Nothing but the lines from the start of the entries through the line containing "N 6 | 4.41 |" should appear in the answer, each given exactly.

◇ ◇ ◇ ◇ ◇
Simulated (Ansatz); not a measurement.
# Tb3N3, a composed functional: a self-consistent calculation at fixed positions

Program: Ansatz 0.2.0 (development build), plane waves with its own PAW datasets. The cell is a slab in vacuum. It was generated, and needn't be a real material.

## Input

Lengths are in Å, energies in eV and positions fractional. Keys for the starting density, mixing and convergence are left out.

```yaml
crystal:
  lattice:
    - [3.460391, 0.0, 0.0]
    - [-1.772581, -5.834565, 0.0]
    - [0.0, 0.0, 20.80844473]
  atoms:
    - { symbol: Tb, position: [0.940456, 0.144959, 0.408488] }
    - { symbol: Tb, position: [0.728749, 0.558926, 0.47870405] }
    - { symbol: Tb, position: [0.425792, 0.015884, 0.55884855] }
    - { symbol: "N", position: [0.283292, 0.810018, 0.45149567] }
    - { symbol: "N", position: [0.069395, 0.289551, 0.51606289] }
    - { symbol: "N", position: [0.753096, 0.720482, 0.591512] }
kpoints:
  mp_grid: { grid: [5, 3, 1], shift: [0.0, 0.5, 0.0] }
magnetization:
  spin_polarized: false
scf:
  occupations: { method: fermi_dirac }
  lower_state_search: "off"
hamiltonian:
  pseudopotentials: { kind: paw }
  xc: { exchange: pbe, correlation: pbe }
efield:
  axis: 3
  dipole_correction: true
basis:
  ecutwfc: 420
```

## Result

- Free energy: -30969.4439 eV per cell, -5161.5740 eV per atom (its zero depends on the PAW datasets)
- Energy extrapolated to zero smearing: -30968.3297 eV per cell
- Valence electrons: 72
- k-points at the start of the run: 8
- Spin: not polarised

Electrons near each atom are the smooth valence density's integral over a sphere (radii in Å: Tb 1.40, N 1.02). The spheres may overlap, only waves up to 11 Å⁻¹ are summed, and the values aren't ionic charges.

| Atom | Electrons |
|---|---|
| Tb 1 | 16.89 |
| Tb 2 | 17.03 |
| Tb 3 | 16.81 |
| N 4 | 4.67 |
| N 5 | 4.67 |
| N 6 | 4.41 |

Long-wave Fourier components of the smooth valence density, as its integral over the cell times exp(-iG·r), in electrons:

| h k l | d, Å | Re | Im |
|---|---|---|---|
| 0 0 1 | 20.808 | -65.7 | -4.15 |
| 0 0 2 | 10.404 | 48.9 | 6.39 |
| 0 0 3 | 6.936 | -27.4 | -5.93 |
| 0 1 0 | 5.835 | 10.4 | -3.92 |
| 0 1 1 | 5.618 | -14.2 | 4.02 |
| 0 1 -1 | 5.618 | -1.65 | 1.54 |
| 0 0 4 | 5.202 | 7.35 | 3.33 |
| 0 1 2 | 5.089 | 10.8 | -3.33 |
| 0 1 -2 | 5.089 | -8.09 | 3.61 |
◇ ◇ ◇ ◇ ◇

**EXERCISE ANSWER**
Simulated (Ansatz); not a measurement.
# Tb3N3, a composed functional: a self-consistent calculation at fixed positions

Program: Ansatz 0.2.0 (development build), plane waves with its own PAW datasets. The cell is a slab in vacuum. It was generated, and needn't be a real material.

## Input

Lengths are in Å, energies in eV and positions fractional. Keys for the starting density, mixing and convergence are left out.

```yaml
crystal:
  lattice:
    - [3.460391, 0.0, 0.0]
    - [-1.772581, -5.834565, 0.0]
    - [0.0, 0.0, 20.80844473]
  atoms:
    - { symbol: Tb, position: [0.940456, 0.144959, 0.408488] }
    - { symbol: Tb, position: [0.728749, 0.558926, 0.47870405] }
    - { symbol: Tb, position: [0.425792, 0.015884, 0.55884855] }
    - { symbol: "N", position: [0.283292, 0.810018, 0.45149567] }
    - { symbol: "N", position: [0.069395, 0.289551, 0.51606289] }
    - { symbol: "N", position: [0.753096, 0.720482, 0.591512] }
kpoints:
  mp_grid: { grid: [5, 3, 1], shift: [0.0, 0.5, 0.0] }
magnetization:
  spin_polarized: false
scf:
  occupations: { method: fermi_dirac }
  lower_state_search: "off"
hamiltonian:
  pseudopotentials: { kind: paw }
  xc: { exchange: pbe, correlation: pbe }
efield:
  axis: 3
  dipole_correction: true
basis:
  ecutwfc: 420
```

## Result

- Free energy: -30969.4439 eV per cell, -5161.5740 eV per atom (its zero depends on the PAW datasets)
- Energy extrapolated to zero smearing: -30968.3297 eV per cell
- Valence electrons: 72
- k-points at the start of the run: 8
- Spin: not polarised

Electrons near each atom are the smooth valence density's integral over a sphere (radii in Å: Tb 1.40, N 1.02). The spheres may overlap, only waves up to 11 Å⁻¹ are summed, and the values aren't ionic charges.

| Atom | Electrons |
|---|---|
| Tb 1 | 16.89 |
| Tb 2 | 17.03 |
| Tb 3 | 16.81 |
| N 4 | 4.67 |
| N 5 | 4.67 |
| N 6 | 4.41 |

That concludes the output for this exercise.